__Brief__. Everything from the first line of the entries below through the line holding "The structure derives" must be printed exactly as written.

__Material supplied__.
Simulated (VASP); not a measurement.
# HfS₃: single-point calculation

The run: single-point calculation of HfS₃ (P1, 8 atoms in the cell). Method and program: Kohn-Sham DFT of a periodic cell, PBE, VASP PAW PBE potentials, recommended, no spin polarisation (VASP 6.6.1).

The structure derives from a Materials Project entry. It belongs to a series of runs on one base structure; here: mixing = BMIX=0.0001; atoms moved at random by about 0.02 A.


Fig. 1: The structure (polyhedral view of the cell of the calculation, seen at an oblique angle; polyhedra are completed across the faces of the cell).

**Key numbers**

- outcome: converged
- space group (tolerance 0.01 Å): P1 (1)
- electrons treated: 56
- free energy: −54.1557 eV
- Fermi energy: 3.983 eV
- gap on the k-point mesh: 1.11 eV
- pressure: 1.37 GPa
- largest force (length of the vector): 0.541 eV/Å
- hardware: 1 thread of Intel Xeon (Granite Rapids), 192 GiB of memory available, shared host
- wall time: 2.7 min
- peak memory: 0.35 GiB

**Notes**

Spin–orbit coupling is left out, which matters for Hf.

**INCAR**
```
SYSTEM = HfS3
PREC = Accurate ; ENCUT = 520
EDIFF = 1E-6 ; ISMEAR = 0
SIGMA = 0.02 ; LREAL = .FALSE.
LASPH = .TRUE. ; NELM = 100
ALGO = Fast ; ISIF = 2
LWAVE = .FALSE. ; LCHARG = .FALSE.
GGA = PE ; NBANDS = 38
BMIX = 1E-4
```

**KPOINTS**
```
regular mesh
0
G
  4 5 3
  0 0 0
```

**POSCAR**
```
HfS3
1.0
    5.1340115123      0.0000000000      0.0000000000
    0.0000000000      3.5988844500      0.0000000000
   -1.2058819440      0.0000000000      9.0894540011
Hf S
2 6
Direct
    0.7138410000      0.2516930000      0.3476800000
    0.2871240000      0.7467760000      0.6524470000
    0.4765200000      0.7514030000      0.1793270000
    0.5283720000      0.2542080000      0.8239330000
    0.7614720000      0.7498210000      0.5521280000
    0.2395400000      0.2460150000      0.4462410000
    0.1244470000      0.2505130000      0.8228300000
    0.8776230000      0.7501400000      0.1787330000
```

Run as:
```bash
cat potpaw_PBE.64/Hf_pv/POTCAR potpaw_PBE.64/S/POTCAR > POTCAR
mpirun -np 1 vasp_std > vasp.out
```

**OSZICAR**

__Your solution__.
Simulated (VASP); not a measurement.
# HfS₃: single-point calculation

The run: single-point calculation of HfS₃ (P1, 8 atoms in the cell). Method and program: Kohn-Sham DFT of a periodic cell, PBE, VASP PAW PBE potentials, recommended, no spin polarisation (VASP 6.6.1).

The structure derives from a Materials Project entry. It belongs to a series of runs on one base structure; here: mixing = BMIX=0.0001; atoms moved at random by about 0.02 A.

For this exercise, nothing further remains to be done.